━━━ Records supplied ━━━
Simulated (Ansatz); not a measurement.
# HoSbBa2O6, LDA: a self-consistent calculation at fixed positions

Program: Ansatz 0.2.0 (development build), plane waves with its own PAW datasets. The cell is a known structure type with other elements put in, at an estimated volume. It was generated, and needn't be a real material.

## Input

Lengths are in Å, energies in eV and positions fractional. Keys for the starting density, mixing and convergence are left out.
━━━

Work item:
Word for word, retype all of the material.

Worked solution:
Simulated (Ansatz); not a measurement.
# HoSbBa2O6, LDA: a self-consistent calculation at fixed positions

Program: Ansatz 0.2.0 (development build), plane waves with its own PAW datasets. The cell is a known structure type with other elements put in, at an estimated volume. It was generated, and needn't be a real material.

## Input

Lengths are in Å, energies in eV and positions fractional. Keys for the starting density, mixing and convergence are left out.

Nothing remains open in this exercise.